Start of Information given

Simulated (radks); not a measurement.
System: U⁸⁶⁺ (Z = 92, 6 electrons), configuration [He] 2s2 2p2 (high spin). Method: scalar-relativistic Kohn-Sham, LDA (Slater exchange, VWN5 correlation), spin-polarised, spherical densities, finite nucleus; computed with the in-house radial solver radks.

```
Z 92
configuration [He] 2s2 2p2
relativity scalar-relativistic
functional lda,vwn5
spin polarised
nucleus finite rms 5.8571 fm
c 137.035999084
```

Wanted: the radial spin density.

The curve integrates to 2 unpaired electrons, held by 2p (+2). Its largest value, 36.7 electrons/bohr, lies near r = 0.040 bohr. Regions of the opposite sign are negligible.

End of Information given

Requirement:
An exact copy of every record above is required.

Exercise result:
Simulated (radks); not a measurement.
System: U⁸⁶⁺ (Z = 92, 6 electrons), configuration [He] 2s2 2p2 (high spin). Method: scalar-relativistic Kohn-Sham, LDA (Slater exchange, VWN5 correlation), spin-polarised, spherical densities, finite nucleus; computed with the in-house radial solver radks.

```
Z 92
configuration [He] 2s2 2p2
relativity scalar-relativistic
functional lda,vwn5
spin polarised
nucleus finite rms 5.8571 fm
c 137.035999084
```

Wanted: the radial spin density.

The curve integrates to 2 unpaired electrons, held by 2p (+2). Its largest value, 36.7 electrons/bohr, lies near r = 0.040 bohr. Regions of the opposite sign are negligible.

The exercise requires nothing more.